══ Source material ══

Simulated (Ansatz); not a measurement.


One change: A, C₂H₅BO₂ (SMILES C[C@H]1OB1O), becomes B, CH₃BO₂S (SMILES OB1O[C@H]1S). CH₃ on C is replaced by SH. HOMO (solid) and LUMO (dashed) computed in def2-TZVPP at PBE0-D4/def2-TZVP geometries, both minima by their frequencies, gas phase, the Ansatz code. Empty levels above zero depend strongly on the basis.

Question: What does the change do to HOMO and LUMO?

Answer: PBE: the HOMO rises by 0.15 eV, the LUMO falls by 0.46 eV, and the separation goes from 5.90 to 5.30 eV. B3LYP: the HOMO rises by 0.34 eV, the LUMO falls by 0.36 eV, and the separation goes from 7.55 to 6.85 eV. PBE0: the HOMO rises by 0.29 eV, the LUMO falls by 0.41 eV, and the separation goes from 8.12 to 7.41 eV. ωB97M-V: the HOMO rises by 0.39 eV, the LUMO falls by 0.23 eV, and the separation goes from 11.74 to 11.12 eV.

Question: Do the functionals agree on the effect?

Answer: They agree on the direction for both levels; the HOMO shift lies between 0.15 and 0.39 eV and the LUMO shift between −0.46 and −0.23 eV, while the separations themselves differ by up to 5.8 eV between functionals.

═══

Take the listing from its first line to the line containing "Question: What does". Reproduce those lines exactly and nothing else.

- _Response box_:
Simulated (Ansatz); not a measurement.


One change: A, C₂H₅BO₂ (SMILES C[C@H]1OB1O), becomes B, CH₃BO₂S (SMILES OB1O[C@H]1S). CH₃ on C is replaced by SH. HOMO (solid) and LUMO (dashed) computed in def2-TZVPP at PBE0-D4/def2-TZVP geometries, both minima by their frequencies, gas phase, the Ansatz code. Empty levels above zero depend strongly on the basis.

Question: What does the change do to HOMO and LUMO?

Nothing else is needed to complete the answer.